Listed entries section start

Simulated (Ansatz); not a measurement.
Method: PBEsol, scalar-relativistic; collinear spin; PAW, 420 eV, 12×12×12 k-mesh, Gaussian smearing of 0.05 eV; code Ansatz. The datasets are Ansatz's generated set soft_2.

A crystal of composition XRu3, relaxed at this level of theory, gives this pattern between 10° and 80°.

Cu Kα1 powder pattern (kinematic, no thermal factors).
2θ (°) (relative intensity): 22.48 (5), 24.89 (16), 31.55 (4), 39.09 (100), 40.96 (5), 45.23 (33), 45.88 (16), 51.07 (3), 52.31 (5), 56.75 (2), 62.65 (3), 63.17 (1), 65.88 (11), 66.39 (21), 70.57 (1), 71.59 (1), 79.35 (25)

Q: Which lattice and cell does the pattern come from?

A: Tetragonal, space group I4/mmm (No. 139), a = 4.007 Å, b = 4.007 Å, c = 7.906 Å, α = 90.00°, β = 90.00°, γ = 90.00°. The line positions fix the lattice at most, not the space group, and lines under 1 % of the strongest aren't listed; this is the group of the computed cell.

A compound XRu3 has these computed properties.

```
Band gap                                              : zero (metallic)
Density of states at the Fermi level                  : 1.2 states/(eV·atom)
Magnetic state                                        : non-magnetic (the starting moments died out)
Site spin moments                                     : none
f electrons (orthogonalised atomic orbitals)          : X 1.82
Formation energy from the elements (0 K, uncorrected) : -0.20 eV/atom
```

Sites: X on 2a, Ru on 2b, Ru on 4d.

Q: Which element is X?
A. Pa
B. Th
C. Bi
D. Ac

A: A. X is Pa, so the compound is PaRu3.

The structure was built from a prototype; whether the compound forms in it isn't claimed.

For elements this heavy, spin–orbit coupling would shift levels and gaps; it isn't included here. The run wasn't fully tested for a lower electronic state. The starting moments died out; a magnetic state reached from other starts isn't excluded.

Listed entries section end

> [Work order]
Lines after the one containing "The structure was" are not wanted; repeat exactly each line above from the first up to and including it.

> [Written reply]
Simulated (Ansatz); not a measurement.
Method: PBEsol, scalar-relativistic; collinear spin; PAW, 420 eV, 12×12×12 k-mesh, Gaussian smearing of 0.05 eV; code Ansatz. The datasets are Ansatz's generated set soft_2.

A crystal of composition XRu3, relaxed at this level of theory, gives this pattern between 10° and 80°.

Cu Kα1 powder pattern (kinematic, no thermal factors).
2θ (°) (relative intensity): 22.48 (5), 24.89 (16), 31.55 (4), 39.09 (100), 40.96 (5), 45.23 (33), 45.88 (16), 51.07 (3), 52.31 (5), 56.75 (2), 62.65 (3), 63.17 (1), 65.88 (11), 66.39 (21), 70.57 (1), 71.59 (1), 79.35 (25)

Q: Which lattice and cell does the pattern come from?

A: Tetragonal, space group I4/mmm (No. 139), a = 4.007 Å, b = 4.007 Å, c = 7.906 Å, α = 90.00°, β = 90.00°, γ = 90.00°. The line positions fix the lattice at most, not the space group, and lines under 1 % of the strongest aren't listed; this is the group of the computed cell.

A compound XRu3 has these computed properties.

```
Band gap                                              : zero (metallic)
Density of states at the Fermi level                  : 1.2 states/(eV·atom)
Magnetic state                                        : non-magnetic (the starting moments died out)
Site spin moments                                     : none
f electrons (orthogonalised atomic orbitals)          : X 1.82
Formation energy from the elements (0 K, uncorrected) : -0.20 eV/atom
```

Sites: X on 2a, Ru on 2b, Ru on 4d.

Q: Which element is X?
A. Pa
B. Th
C. Bi
D. Ac

A: A. X is Pa, so the compound is PaRu3.

The structure was built from a prototype; whether the compound forms in it isn't claimed.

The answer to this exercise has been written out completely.